*** Records shown
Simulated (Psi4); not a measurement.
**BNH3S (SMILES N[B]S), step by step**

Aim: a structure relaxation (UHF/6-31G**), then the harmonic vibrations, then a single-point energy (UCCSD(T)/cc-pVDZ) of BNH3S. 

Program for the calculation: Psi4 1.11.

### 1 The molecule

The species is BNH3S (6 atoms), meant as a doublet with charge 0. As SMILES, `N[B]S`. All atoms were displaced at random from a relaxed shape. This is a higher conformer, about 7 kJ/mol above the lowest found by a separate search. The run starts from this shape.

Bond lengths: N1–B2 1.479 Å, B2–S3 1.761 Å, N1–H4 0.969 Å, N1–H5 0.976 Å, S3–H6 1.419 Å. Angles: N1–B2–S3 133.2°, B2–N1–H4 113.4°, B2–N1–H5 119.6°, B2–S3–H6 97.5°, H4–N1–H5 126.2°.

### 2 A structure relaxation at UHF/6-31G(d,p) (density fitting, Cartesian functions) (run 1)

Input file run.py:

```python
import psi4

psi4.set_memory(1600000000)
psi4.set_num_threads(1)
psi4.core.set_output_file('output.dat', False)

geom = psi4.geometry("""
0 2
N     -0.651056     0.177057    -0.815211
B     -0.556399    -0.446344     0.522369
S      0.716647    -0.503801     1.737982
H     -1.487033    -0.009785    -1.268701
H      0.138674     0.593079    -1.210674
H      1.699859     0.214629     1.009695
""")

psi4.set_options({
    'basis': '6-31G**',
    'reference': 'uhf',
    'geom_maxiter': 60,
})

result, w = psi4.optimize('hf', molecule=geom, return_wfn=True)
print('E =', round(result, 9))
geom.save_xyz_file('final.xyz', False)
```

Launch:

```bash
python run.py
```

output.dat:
******

Action item: From the entries above, give again exactly the lines running from the line with "Aim: a structure" to the line with "### 1 The molecule"; include both of those lines.

Written response:
Aim: a structure relaxation (UHF/6-31G**), then the harmonic vibrations, then a single-point energy (UCCSD(T)/cc-pVDZ) of BNH3S. 

Program for the calculation: Psi4 1.11.

### 1 The molecule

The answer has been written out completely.